[DATA FOR REVIEW]

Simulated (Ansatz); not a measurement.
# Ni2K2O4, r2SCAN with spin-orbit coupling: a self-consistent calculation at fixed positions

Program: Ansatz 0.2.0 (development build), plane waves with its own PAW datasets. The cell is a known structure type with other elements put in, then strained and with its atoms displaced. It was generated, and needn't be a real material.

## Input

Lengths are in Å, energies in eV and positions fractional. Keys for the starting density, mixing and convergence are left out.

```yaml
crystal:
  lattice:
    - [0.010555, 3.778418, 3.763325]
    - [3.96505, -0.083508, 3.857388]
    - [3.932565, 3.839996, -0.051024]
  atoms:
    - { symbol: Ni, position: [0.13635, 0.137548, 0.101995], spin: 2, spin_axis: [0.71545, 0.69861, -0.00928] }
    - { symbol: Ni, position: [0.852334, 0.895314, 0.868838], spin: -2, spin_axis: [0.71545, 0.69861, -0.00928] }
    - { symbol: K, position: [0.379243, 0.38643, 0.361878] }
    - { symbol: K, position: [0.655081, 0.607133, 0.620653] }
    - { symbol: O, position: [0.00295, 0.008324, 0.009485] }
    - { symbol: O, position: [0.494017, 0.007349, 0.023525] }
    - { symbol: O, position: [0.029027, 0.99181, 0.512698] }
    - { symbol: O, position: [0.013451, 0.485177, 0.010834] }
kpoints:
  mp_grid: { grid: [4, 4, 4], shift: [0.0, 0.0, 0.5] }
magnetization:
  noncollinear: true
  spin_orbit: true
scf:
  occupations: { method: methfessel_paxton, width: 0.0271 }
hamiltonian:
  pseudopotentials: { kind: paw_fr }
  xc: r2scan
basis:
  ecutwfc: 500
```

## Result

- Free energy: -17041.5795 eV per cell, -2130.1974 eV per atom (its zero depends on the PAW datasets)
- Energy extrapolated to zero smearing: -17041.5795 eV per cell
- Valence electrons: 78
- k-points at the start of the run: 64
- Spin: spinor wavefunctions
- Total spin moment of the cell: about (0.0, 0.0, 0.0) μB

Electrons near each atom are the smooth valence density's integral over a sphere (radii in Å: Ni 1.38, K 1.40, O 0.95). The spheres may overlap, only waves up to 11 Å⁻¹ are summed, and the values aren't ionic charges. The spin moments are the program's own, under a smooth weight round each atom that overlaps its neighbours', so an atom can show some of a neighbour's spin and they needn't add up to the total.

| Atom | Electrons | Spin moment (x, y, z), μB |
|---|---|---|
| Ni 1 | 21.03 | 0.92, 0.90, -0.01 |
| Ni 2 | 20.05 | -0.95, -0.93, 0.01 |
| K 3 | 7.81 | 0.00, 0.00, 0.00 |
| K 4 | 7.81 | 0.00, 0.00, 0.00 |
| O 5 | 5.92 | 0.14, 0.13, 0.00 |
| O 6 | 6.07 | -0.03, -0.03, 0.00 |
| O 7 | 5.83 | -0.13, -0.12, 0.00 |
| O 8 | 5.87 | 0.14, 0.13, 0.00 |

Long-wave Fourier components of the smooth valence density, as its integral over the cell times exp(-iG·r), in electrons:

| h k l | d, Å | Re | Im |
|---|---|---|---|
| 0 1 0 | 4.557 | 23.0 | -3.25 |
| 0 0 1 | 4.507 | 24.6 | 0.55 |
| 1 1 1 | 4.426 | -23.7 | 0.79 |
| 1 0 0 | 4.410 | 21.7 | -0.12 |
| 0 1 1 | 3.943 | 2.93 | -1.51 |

[/DATA FOR REVIEW]

EXERCISE | Beginning at the first line of the records, give again each line exactly as written, ending with the line that contains "Electrons near each".

TASK RESULT |
Simulated (Ansatz); not a measurement.
# Ni2K2O4, r2SCAN with spin-orbit coupling: a self-consistent calculation at fixed positions

Program: Ansatz 0.2.0 (development build), plane waves with its own PAW datasets. The cell is a known structure type with other elements put in, then strained and with its atoms displaced. It was generated, and needn't be a real material.

## Input

Lengths are in Å, energies in eV and positions fractional. Keys for the starting density, mixing and convergence are left out.

```yaml
crystal:
  lattice:
    - [0.010555, 3.778418, 3.763325]
    - [3.96505, -0.083508, 3.857388]
    - [3.932565, 3.839996, -0.051024]
  atoms:
    - { symbol: Ni, position: [0.13635, 0.137548, 0.101995], spin: 2, spin_axis: [0.71545, 0.69861, -0.00928] }
    - { symbol: Ni, position: [0.852334, 0.895314, 0.868838], spin: -2, spin_axis: [0.71545, 0.69861, -0.00928] }
    - { symbol: K, position: [0.379243, 0.38643, 0.361878] }
    - { symbol: K, position: [0.655081, 0.607133, 0.620653] }
    - { symbol: O, position: [0.00295, 0.008324, 0.009485] }
    - { symbol: O, position: [0.494017, 0.007349, 0.023525] }
    - { symbol: O, position: [0.029027, 0.99181, 0.512698] }
    - { symbol: O, position: [0.013451, 0.485177, 0.010834] }
kpoints:
  mp_grid: { grid: [4, 4, 4], shift: [0.0, 0.0, 0.5] }
magnetization:
  noncollinear: true
  spin_orbit: true
scf:
  occupations: { method: methfessel_paxton, width: 0.0271 }
hamiltonian:
  pseudopotentials: { kind: paw_fr }
  xc: r2scan
basis:
  ecutwfc: 500
```

## Result

- Free energy: -17041.5795 eV per cell, -2130.1974 eV per atom (its zero depends on the PAW datasets)
- Energy extrapolated to zero smearing: -17041.5795 eV per cell
- Valence electrons: 78
- k-points at the start of the run: 64
- Spin: spinor wavefunctions
- Total spin moment of the cell: about (0.0, 0.0, 0.0) μB

Electrons near each atom are the smooth valence density's integral over a sphere (radii in Å: Ni 1.38, K 1.40, O 0.95). The spheres may overlap, only waves up to 11 Å⁻¹ are summed, and the values aren't ionic charges. The spin moments are the program's own, under a smooth weight round each atom that overlaps its neighbours', so an atom can show some of a neighbour's spin and they needn't add up to the total.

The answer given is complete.